## Assignment
Would you output all the data exactly as it stands?

Provided records START

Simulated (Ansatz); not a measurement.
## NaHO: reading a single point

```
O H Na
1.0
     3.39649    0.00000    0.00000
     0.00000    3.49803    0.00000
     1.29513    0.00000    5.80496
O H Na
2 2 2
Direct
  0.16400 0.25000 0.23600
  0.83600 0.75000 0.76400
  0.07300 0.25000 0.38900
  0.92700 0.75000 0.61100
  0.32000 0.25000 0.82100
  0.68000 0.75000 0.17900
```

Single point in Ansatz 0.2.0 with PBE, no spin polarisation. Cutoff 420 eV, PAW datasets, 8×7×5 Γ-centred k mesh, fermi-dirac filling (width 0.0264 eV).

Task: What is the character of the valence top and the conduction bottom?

Provided records END

## Exercise output
Simulated (Ansatz); not a measurement.
## NaHO: reading a single point

```
O H Na
1.0
     3.39649    0.00000    0.00000
     0.00000    3.49803    0.00000
     1.29513    0.00000    5.80496
O H Na
2 2 2
Direct
  0.16400 0.25000 0.23600
  0.83600 0.75000 0.76400
  0.07300 0.25000 0.38900
  0.92700 0.75000 0.61100
  0.32000 0.25000 0.82100
  0.68000 0.75000 0.17900
```

Single point in Ansatz 0.2.0 with PBE, no spin polarisation. Cutoff 420 eV, PAW datasets, 8×7×5 Γ-centred k mesh, fermi-dirac filling (width 0.0264 eV).

Task: What is the character of the valence top and the conduction bottom?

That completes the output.